● Assignment:
Please quote exactly the opening lines of the data, from the first line to the one where "Potentials or basis: VASP" appears.

++++++
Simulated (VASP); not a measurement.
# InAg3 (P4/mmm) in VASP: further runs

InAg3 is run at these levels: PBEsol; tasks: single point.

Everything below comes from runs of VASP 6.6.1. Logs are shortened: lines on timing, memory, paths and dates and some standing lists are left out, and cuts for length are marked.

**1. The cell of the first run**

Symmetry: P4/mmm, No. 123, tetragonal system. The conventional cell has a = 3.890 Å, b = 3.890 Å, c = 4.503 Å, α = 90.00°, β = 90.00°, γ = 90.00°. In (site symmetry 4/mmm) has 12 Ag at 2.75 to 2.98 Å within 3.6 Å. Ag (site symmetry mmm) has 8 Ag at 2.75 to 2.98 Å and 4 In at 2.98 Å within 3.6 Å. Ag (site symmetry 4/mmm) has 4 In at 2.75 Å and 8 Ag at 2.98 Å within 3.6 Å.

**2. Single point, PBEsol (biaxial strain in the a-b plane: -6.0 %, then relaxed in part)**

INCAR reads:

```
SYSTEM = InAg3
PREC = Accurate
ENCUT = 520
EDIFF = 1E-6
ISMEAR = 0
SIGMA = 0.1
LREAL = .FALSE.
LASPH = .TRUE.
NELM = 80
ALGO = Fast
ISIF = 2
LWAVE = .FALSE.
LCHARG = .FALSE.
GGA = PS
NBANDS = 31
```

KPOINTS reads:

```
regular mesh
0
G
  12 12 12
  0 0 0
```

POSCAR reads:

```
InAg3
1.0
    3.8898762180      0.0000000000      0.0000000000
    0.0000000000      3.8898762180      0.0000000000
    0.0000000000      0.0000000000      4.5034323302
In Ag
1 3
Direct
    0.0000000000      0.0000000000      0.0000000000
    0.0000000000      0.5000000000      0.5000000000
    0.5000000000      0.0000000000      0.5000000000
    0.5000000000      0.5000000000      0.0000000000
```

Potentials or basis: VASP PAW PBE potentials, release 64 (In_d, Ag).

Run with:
++++++

● Task response:
Simulated (VASP); not a measurement.
# InAg3 (P4/mmm) in VASP: further runs

InAg3 is run at these levels: PBEsol; tasks: single point.

Everything below comes from runs of VASP 6.6.1. Logs are shortened: lines on timing, memory, paths and dates and some standing lists are left out, and cuts for length are marked.

**1. The cell of the first run**

Symmetry: P4/mmm, No. 123, tetragonal system. The conventional cell has a = 3.890 Å, b = 3.890 Å, c = 4.503 Å, α = 90.00°, β = 90.00°, γ = 90.00°. In (site symmetry 4/mmm) has 12 Ag at 2.75 to 2.98 Å within 3.6 Å. Ag (site symmetry mmm) has 8 Ag at 2.75 to 2.98 Å and 4 In at 2.98 Å within 3.6 Å. Ag (site symmetry 4/mmm) has 4 In at 2.75 Å and 8 Ag at 2.98 Å within 3.6 Å.

**2. Single point, PBEsol (biaxial strain in the a-b plane: -6.0 %, then relaxed in part)**

INCAR reads:

```
SYSTEM = InAg3
PREC = Accurate
ENCUT = 520
EDIFF = 1E-6
ISMEAR = 0
SIGMA = 0.1
LREAL = .FALSE.
LASPH = .TRUE.
NELM = 80
ALGO = Fast
ISIF = 2
LWAVE = .FALSE.
LCHARG = .FALSE.
GGA = PS
NBANDS = 31
```

KPOINTS reads:

```
regular mesh
0
G
  12 12 12
  0 0 0
```

POSCAR reads:

```
InAg3
1.0
    3.8898762180      0.0000000000      0.0000000000
    0.0000000000      3.8898762180      0.0000000000
    0.0000000000      0.0000000000      4.5034323302
In Ag
1 3
Direct
    0.0000000000      0.0000000000      0.0000000000
    0.0000000000      0.5000000000      0.5000000000
    0.5000000000      0.0000000000      0.5000000000
    0.5000000000      0.5000000000      0.0000000000
```

Potentials or basis: VASP PAW PBE potentials, release 64 (In_d, Ag).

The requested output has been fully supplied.